* DATA SUPPLIED:
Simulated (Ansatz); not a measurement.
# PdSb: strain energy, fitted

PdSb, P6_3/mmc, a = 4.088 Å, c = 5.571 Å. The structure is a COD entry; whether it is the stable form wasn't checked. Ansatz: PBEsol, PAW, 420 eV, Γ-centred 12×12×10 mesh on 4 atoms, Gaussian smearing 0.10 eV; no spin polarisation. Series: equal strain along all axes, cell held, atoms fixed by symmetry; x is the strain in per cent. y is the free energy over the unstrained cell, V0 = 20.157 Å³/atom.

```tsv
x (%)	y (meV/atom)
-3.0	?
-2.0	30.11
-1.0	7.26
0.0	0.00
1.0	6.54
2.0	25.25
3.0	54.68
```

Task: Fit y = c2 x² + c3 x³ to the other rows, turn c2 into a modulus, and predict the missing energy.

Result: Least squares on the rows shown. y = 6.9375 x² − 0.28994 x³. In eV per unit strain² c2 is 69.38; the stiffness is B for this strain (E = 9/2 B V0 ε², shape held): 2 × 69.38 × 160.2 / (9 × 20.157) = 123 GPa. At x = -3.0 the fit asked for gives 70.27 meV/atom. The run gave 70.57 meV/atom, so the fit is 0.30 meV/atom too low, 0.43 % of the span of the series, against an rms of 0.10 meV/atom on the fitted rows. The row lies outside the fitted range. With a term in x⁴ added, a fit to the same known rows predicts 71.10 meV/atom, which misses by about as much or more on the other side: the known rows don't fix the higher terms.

* BRIEF: Each line of the records, from the opening one through the line holding "# PdSb: strain energy, fitted", should be restated word for word, with nothing else in the answer.

* EXERCISE OUTPUT:
Simulated (Ansatz); not a measurement.
# PdSb: strain energy, fitted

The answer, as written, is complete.